Supplied records
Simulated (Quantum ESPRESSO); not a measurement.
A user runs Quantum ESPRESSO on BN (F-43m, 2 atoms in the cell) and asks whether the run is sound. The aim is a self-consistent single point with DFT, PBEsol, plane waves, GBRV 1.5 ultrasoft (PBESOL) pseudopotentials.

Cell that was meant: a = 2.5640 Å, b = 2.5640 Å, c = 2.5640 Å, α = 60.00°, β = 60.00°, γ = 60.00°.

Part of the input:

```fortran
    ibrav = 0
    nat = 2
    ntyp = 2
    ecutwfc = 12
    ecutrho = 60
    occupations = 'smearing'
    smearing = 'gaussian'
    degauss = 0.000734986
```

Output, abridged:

Action item
Would you copy out all of the entries exactly?

Exercise output
Simulated (Quantum ESPRESSO); not a measurement.
A user runs Quantum ESPRESSO on BN (F-43m, 2 atoms in the cell) and asks whether the run is sound. The aim is a self-consistent single point with DFT, PBEsol, plane waves, GBRV 1.5 ultrasoft (PBESOL) pseudopotentials.

Cell that was meant: a = 2.5640 Å, b = 2.5640 Å, c = 2.5640 Å, α = 60.00°, β = 60.00°, γ = 60.00°.

Part of the input:

```fortran
    ibrav = 0
    nat = 2
    ntyp = 2
    ecutwfc = 12
    ecutrho = 60
    occupations = 'smearing'
    smearing = 'gaussian'
    degauss = 0.000734986
```

Output, abridged:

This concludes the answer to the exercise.